:: Brief ::
Repeat exactly what appears from the opening line of the listing to the line with "Task: Predict the", inclusive.

━━━━━━━━━━

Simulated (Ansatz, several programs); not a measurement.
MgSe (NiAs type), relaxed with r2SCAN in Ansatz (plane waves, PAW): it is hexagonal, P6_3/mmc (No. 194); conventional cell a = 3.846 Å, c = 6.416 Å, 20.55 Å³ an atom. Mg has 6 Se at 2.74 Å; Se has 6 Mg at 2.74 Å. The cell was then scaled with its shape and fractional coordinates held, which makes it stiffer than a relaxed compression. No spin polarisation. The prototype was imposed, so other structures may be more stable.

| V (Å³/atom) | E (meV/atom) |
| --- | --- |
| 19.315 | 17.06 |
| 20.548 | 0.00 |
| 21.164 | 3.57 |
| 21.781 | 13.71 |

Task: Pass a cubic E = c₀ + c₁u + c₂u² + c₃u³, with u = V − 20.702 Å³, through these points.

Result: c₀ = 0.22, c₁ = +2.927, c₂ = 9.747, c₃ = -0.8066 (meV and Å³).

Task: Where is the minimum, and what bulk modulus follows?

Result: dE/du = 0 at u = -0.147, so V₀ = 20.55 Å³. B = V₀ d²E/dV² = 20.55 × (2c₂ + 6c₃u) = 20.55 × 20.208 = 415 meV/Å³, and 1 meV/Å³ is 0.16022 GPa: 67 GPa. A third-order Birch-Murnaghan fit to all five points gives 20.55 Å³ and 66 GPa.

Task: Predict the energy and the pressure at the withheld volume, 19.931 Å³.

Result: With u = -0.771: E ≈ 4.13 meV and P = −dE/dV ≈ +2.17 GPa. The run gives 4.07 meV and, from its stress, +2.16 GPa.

━━━━━━━━━━

:: Response box ::
Simulated (Ansatz, several programs); not a measurement.
MgSe (NiAs type), relaxed with r2SCAN in Ansatz (plane waves, PAW): it is hexagonal, P6_3/mmc (No. 194); conventional cell a = 3.846 Å, c = 6.416 Å, 20.55 Å³ an atom. Mg has 6 Se at 2.74 Å; Se has 6 Mg at 2.74 Å. The cell was then scaled with its shape and fractional coordinates held, which makes it stiffer than a relaxed compression. No spin polarisation. The prototype was imposed, so other structures may be more stable.

| V (Å³/atom) | E (meV/atom) |
| --- | --- |
| 19.315 | 17.06 |
| 20.548 | 0.00 |
| 21.164 | 3.57 |
| 21.781 | 13.71 |

Task: Pass a cubic E = c₀ + c₁u + c₂u² + c₃u³, with u = V − 20.702 Å³, through these points.

Result: c₀ = 0.22, c₁ = +2.927, c₂ = 9.747, c₃ = -0.8066 (meV and Å³).

Task: Where is the minimum, and what bulk modulus follows?

Result: dE/du = 0 at u = -0.147, so V₀ = 20.55 Å³. B = V₀ d²E/dV² = 20.55 × (2c₂ + 6c₃u) = 20.55 × 20.208 = 415 meV/Å³, and 1 meV/Å³ is 0.16022 GPa: 67 GPa. A third-order Birch-Murnaghan fit to all five points gives 20.55 Å³ and 66 GPa.

Task: Predict the energy and the pressure at the withheld volume, 19.931 Å³.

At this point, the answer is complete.